DATA FOR ANALYSIS Start Marker

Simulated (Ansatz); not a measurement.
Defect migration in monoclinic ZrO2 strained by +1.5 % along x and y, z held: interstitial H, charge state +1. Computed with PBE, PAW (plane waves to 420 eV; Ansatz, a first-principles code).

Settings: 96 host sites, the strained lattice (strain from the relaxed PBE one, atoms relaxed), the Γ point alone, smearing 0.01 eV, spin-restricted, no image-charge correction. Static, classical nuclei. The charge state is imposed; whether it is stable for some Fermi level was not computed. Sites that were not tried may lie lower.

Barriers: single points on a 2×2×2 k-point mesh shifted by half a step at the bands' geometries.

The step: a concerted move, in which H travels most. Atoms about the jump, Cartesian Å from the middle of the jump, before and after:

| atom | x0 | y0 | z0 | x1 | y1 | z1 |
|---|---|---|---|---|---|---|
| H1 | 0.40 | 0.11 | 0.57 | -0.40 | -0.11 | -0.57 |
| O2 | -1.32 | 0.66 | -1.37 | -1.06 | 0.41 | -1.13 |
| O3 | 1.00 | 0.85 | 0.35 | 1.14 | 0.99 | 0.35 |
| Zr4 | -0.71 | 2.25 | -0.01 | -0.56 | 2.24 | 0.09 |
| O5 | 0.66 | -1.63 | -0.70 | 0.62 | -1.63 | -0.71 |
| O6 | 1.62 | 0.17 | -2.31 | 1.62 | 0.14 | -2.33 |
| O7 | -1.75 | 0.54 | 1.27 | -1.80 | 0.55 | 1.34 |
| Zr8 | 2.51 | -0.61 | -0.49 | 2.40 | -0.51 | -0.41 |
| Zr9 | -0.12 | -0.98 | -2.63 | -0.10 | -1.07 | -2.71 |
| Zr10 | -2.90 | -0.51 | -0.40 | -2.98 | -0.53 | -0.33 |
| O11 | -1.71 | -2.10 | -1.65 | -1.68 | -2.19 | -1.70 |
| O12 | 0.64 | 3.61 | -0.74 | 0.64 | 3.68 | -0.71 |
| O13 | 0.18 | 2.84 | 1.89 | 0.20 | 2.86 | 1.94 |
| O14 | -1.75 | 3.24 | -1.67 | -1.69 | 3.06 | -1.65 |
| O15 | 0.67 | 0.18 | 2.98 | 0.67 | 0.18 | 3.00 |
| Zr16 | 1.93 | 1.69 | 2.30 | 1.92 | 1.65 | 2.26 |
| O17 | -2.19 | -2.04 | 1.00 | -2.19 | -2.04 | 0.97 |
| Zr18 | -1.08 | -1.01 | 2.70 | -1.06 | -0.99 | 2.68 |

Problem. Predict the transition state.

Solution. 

DATA FOR ANALYSIS End Marker

_ASSIGNED TASK_
In the records above, find the line with "1.65 | 2.26 |"; write out exactly that line and each one after it, stopping after the line with "Problem. Predict the transition state.".

_REPLY_
| Zr16 | 1.93 | 1.69 | 2.30 | 1.92 | 1.65 | 2.26 |
| O17 | -2.19 | -2.04 | 1.00 | -2.19 | -2.04 | 0.97 |
| Zr18 | -1.08 | -1.01 | 2.70 | -1.06 | -0.99 | 2.68 |

Problem. Predict the transition state.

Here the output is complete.